● **Required action**
For each entry that follows, produce an exact copy.

● **Source information**
+ + + + +

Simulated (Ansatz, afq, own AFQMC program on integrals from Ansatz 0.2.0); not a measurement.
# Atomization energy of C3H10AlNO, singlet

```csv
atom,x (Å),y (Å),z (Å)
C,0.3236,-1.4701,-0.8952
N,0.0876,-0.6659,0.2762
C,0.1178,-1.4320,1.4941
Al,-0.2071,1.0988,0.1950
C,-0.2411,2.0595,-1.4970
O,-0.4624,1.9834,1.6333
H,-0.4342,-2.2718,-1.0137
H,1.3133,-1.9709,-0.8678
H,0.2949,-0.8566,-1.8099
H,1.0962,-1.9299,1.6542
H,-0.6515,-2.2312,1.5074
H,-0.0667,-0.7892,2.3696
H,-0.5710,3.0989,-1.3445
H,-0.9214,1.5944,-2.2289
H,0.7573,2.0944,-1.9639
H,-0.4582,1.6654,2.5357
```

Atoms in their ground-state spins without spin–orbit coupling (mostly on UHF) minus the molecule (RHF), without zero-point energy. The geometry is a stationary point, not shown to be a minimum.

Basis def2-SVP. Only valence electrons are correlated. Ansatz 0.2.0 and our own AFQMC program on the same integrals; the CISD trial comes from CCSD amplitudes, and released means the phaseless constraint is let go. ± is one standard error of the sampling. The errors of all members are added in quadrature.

+ + + + +

● **Response box**
Simulated (Ansatz, afq, own AFQMC program on integrals from Ansatz 0.2.0); not a measurement.
# Atomization energy of C3H10AlNO, singlet

```csv
atom,x (Å),y (Å),z (Å)
C,0.3236,-1.4701,-0.8952
N,0.0876,-0.6659,0.2762
C,0.1178,-1.4320,1.4941
Al,-0.2071,1.0988,0.1950
C,-0.2411,2.0595,-1.4970
O,-0.4624,1.9834,1.6333
H,-0.4342,-2.2718,-1.0137
H,1.3133,-1.9709,-0.8678
H,0.2949,-0.8566,-1.8099
H,1.0962,-1.9299,1.6542
H,-0.6515,-2.2312,1.5074
H,-0.0667,-0.7892,2.3696
H,-0.5710,3.0989,-1.3445
H,-0.9214,1.5944,-2.2289
H,0.7573,2.0944,-1.9639
H,-0.4582,1.6654,2.5357
```

Atoms in their ground-state spins without spin–orbit coupling (mostly on UHF) minus the molecule (RHF), without zero-point energy. The geometry is a stationary point, not shown to be a minimum.

Basis def2-SVP. Only valence electrons are correlated. Ansatz 0.2.0 and our own AFQMC program on the same integrals; the CISD trial comes from CCSD amplitudes, and released means the phaseless constraint is let go. ± is one standard error of the sampling. The errors of all members are added in quadrature.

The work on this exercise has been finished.